▶ _Work order_
Write the data out again, exactly as given.

--- START ---
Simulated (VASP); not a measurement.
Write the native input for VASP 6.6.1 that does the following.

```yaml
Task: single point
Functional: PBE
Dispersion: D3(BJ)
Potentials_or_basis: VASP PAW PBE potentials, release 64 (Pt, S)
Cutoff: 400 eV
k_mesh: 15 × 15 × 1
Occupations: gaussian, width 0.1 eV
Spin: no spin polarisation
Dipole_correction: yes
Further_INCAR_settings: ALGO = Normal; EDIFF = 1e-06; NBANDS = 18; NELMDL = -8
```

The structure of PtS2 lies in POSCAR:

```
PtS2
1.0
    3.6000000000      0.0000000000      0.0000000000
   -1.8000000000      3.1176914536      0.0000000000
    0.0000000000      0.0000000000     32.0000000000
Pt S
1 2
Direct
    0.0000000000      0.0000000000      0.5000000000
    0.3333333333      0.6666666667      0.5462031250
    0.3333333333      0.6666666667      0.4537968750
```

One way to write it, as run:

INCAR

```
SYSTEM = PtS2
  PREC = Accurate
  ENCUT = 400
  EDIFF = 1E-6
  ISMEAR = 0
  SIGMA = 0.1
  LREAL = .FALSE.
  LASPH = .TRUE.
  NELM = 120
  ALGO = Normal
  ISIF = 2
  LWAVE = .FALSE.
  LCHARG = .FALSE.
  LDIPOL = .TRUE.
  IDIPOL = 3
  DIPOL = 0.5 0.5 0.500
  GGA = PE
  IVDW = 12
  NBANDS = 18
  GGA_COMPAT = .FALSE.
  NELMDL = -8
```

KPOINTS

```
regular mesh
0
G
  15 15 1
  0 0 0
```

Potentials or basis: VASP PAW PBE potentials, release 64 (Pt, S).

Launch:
--- END ---

▶ _Your solution_
Simulated (VASP); not a measurement.
Write the native input for VASP 6.6.1 that does the following.

```yaml
Task: single point
Functional: PBE
Dispersion: D3(BJ)
Potentials_or_basis: VASP PAW PBE potentials, release 64 (Pt, S)
Cutoff: 400 eV
k_mesh: 15 × 15 × 1
Occupations: gaussian, width 0.1 eV
Spin: no spin polarisation
Dipole_correction: yes
Further_INCAR_settings: ALGO = Normal; EDIFF = 1e-06; NBANDS = 18; NELMDL = -8
```

The structure of PtS2 lies in POSCAR:

```
PtS2
1.0
    3.6000000000      0.0000000000      0.0000000000
   -1.8000000000      3.1176914536      0.0000000000
    0.0000000000      0.0000000000     32.0000000000
Pt S
1 2
Direct
    0.0000000000      0.0000000000      0.5000000000
    0.3333333333      0.6666666667      0.5462031250
    0.3333333333      0.6666666667      0.4537968750
```

One way to write it, as run:

INCAR

```
SYSTEM = PtS2
  PREC = Accurate
  ENCUT = 400
  EDIFF = 1E-6
  ISMEAR = 0
  SIGMA = 0.1
  LREAL = .FALSE.
  LASPH = .TRUE.
  NELM = 120
  ALGO = Normal
  ISIF = 2
  LWAVE = .FALSE.
  LCHARG = .FALSE.
  LDIPOL = .TRUE.
  IDIPOL = 3
  DIPOL = 0.5 0.5 0.500
  GGA = PE
  IVDW = 12
  NBANDS = 18
  GGA_COMPAT = .FALSE.
  NELMDL = -8
```

KPOINTS

```
regular mesh
0
G
  15 15 1
  0 0 0
```

Potentials or basis: VASP PAW PBE potentials, release 64 (Pt, S).

Launch:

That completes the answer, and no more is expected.